▸ **Assignment**
Please reproduce the data below exactly, from the first line through the line containing "incoherent | 4.33 mm |", and leave every later line out.

▸ **Exercise data**
* * * * * * *
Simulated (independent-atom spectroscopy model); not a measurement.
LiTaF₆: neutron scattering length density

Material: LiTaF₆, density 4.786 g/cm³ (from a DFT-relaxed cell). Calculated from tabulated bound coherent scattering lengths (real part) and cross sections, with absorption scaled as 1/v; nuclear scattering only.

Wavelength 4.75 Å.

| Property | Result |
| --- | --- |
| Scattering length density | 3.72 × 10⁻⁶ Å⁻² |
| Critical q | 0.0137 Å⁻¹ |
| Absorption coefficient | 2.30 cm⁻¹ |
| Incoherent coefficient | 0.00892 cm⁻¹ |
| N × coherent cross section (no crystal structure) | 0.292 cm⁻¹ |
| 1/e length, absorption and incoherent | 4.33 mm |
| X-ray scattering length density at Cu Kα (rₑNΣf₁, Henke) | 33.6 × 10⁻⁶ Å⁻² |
* * * * * * *

▸ **Reply**
Simulated (independent-atom spectroscopy model); not a measurement.
LiTaF₆: neutron scattering length density

Material: LiTaF₆, density 4.786 g/cm³ (from a DFT-relaxed cell). Calculated from tabulated bound coherent scattering lengths (real part) and cross sections, with absorption scaled as 1/v; nuclear scattering only.

Wavelength 4.75 Å.

| Property | Result |
| --- | --- |
| Scattering length density | 3.72 × 10⁻⁶ Å⁻² |
| Critical q | 0.0137 Å⁻¹ |
| Absorption coefficient | 2.30 cm⁻¹ |
| Incoherent coefficient | 0.00892 cm⁻¹ |
| N × coherent cross section (no crystal structure) | 0.292 cm⁻¹ |
| 1/e length, absorption and incoherent | 4.33 mm |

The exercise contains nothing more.